## WORK REQUEST
Word for word, write out all of the entries that follow.

## DATA FOR ANALYSIS
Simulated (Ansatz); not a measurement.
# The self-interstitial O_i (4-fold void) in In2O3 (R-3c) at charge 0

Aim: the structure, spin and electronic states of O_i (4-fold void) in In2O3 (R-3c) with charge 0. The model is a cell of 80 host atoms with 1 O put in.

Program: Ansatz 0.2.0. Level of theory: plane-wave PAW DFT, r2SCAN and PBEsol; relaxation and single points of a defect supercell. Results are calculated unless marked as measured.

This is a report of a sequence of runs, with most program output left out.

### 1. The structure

## TASK OUTPUT
Simulated (Ansatz); not a measurement.
# The self-interstitial O_i (4-fold void) in In2O3 (R-3c) at charge 0

Aim: the structure, spin and electronic states of O_i (4-fold void) in In2O3 (R-3c) with charge 0. The model is a cell of 80 host atoms with 1 O put in.

Program: Ansatz 0.2.0. Level of theory: plane-wave PAW DFT, r2SCAN and PBEsol; relaxation and single points of a defect supercell. Results are calculated unless marked as measured.

This is a report of a sequence of runs, with most program output left out.

### 1. The structure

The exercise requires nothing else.